*** Opening Data extract ***

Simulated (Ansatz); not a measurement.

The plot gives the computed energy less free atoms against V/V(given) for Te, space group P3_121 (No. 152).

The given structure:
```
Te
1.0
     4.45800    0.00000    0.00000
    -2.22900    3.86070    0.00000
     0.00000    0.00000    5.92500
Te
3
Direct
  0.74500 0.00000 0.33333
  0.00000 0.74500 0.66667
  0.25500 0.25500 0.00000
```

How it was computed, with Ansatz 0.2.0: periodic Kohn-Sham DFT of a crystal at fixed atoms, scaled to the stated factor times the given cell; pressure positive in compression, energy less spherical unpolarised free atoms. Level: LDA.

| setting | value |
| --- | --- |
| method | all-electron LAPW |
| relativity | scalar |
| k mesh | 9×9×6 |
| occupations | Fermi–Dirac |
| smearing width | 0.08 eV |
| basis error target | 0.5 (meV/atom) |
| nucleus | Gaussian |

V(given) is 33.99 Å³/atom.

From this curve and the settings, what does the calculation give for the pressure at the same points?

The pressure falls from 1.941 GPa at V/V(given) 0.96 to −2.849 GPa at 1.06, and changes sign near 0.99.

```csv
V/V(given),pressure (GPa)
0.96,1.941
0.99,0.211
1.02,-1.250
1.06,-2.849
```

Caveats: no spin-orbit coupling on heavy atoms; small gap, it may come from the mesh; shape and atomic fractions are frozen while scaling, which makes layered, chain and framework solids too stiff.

*** Closing Data extract ***

### Assigned task
Give back every line from the beginning of the records through the line holding "occupations | Fermi–Dirac |", exactly as it reads, and leave out the rest.

### Task result
Simulated (Ansatz); not a measurement.

The plot gives the computed energy less free atoms against V/V(given) for Te, space group P3_121 (No. 152).

The given structure:
```
Te
1.0
     4.45800    0.00000    0.00000
    -2.22900    3.86070    0.00000
     0.00000    0.00000    5.92500
Te
3
Direct
  0.74500 0.00000 0.33333
  0.00000 0.74500 0.66667
  0.25500 0.25500 0.00000
```

How it was computed, with Ansatz 0.2.0: periodic Kohn-Sham DFT of a crystal at fixed atoms, scaled to the stated factor times the given cell; pressure positive in compression, energy less spherical unpolarised free atoms. Level: LDA.

| setting | value |
| --- | --- |
| method | all-electron LAPW |
| relativity | scalar |
| k mesh | 9×9×6 |
| occupations | Fermi–Dirac |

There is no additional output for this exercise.